(Beginning of INPUT DATA)
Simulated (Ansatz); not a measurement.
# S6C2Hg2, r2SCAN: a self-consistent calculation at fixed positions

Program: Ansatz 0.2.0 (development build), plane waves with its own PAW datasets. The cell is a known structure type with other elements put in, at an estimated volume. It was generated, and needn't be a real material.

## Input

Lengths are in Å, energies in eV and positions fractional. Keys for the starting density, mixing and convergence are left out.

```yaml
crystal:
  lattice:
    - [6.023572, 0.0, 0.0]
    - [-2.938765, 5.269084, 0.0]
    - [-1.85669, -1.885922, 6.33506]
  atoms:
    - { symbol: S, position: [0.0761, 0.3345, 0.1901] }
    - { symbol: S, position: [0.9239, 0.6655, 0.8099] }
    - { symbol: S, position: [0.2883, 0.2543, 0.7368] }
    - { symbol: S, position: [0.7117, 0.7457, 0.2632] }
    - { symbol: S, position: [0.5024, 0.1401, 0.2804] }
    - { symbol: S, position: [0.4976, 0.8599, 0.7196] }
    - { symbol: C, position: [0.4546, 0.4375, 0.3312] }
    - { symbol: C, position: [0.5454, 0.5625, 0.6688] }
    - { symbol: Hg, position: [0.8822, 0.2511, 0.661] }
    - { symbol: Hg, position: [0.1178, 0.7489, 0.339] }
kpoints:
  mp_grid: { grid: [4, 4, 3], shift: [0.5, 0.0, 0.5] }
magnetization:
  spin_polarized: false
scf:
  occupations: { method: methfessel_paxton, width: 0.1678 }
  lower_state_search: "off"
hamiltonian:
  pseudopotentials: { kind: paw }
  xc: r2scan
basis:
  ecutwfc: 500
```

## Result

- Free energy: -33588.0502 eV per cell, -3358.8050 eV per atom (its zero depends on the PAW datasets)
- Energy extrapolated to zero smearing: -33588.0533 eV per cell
(End of INPUT DATA)

ASSIGNMENT:
Please return exactly the lines from the first line of the material through the one with "# S6C2Hg2, r2SCAN: a", and no lines after it.

RESPONSE:
Simulated (Ansatz); not a measurement.
# S6C2Hg2, r2SCAN: a self-consistent calculation at fixed positions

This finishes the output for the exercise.